▸ Action item:
Only the lines from the top of the following listing through the line with "### Which O" belong in your answer, exactly as written.

▸ Data:
___

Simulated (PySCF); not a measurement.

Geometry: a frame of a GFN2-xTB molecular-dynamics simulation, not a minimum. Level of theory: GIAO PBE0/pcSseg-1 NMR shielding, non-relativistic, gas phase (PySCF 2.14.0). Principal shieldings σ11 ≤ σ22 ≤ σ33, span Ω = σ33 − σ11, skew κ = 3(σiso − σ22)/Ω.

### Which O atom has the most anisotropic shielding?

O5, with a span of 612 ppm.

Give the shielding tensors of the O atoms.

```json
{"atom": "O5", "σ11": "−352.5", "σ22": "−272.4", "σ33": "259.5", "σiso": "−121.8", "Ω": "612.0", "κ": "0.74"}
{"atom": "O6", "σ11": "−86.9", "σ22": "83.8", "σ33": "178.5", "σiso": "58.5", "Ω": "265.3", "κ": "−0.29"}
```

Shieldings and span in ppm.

___

▸ Result:
Simulated (PySCF); not a measurement.

Geometry: a frame of a GFN2-xTB molecular-dynamics simulation, not a minimum. Level of theory: GIAO PBE0/pcSseg-1 NMR shielding, non-relativistic, gas phase (PySCF 2.14.0). Principal shieldings σ11 ≤ σ22 ≤ σ33, span Ω = σ33 − σ11, skew κ = 3(σiso − σ22)/Ω.

### Which O atom has the most anisotropic shielding?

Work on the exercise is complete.